The answer must consist of every record below, transcribed exactly.

### Information shown:
■ ■ ■ ■ ■ ■ ■

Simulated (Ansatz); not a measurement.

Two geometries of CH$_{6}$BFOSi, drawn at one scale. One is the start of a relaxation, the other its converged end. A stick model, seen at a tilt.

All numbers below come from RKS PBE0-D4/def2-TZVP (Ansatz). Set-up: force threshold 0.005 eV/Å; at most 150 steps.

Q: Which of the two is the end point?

■ ■ ■ ■ ■ ■ ■

### Task output:
Simulated (Ansatz); not a measurement.

Two geometries of CH$_{6}$BFOSi, drawn at one scale. One is the start of a relaxation, the other its converged end. A stick model, seen at a tilt.

All numbers below come from RKS PBE0-D4/def2-TZVP (Ansatz). Set-up: force threshold 0.005 eV/Å; at most 150 steps.

Q: Which of the two is the end point?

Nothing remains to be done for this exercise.